- _Task item_
Copy out again, unchanged, the listing below from the line that has "waves, PAW |" through the line that has "600 | 420 |".

* * * * * * * * *

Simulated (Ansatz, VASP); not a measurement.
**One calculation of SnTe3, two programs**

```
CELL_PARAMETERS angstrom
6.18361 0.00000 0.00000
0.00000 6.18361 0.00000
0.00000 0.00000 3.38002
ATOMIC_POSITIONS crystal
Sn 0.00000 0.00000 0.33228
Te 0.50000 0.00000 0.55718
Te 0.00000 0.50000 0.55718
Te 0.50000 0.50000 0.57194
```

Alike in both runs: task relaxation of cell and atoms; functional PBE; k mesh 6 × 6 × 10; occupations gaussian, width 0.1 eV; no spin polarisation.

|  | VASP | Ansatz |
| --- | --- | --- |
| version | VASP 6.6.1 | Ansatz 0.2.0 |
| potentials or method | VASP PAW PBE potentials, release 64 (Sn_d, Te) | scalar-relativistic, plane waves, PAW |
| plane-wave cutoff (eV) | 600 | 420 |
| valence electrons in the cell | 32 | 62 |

* * * * * * * * *

- _Your solution_
| potentials or method | VASP PAW PBE potentials, release 64 (Sn_d, Te) | scalar-relativistic, plane waves, PAW |
| plane-wave cutoff (eV) | 600 | 420 |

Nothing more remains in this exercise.